[[ Supplied records, beginning ]]
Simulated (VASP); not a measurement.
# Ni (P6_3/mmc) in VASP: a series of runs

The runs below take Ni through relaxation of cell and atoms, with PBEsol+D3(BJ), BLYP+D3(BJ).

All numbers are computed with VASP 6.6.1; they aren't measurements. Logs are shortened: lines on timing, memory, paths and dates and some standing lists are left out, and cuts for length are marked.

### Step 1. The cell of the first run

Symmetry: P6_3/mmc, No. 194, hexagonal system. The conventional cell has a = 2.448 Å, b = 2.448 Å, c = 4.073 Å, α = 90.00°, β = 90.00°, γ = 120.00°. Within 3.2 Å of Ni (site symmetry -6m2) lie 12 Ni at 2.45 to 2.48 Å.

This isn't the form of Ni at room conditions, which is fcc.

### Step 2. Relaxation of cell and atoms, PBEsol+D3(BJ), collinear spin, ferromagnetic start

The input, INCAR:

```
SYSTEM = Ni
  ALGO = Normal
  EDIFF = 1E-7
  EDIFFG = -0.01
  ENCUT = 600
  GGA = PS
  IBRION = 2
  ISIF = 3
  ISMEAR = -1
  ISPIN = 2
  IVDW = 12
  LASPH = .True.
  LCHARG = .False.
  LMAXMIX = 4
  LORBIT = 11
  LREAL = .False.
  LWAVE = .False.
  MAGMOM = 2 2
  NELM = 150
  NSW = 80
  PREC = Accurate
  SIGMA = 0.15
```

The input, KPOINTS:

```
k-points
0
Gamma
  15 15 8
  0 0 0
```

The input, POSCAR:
[[ Supplied records, end ]]

> _Brief_
Could you transcribe the entries above word for word, from the line with "### Step 1. The cell of the first run" down to the line with "Symmetry: P6_3/mmc, No.", keeping both?

> _Answer section_
### Step 1. The cell of the first run

Symmetry: P6_3/mmc, No. 194, hexagonal system. The conventional cell has a = 2.448 Å, b = 2.448 Å, c = 4.073 Å, α = 90.00°, β = 90.00°, γ = 120.00°. Within 3.2 Å of Ni (site symmetry -6m2) lie 12 Ni at 2.45 to 2.48 Å.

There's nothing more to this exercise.